• _WORK INSTRUCTION_: Once the line with "The self-energy is" is found in the entries below, print it and each following line exactly, stopping after the line with "This step: G0W0"; print nothing else.

• _SUPPLIED MATERIAL_:
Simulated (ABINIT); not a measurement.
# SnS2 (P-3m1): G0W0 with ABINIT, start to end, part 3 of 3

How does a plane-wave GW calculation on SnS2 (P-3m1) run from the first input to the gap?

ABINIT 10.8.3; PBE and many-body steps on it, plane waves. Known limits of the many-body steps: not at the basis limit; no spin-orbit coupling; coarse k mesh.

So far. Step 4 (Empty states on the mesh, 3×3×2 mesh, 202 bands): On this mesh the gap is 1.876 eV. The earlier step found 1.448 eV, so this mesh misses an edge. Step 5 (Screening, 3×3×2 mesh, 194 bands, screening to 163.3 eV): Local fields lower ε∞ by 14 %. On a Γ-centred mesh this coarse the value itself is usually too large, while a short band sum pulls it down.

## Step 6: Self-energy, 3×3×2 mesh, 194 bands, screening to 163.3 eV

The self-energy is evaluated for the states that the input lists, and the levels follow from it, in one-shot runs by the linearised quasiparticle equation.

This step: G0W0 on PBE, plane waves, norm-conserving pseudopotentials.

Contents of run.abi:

• _WRITTEN ANSWER_:
The self-energy is evaluated for the states that the input lists, and the levels follow from it, in one-shot runs by the linearised quasiparticle equation.

This step: G0W0 on PBE, plane waves, norm-conserving pseudopotentials.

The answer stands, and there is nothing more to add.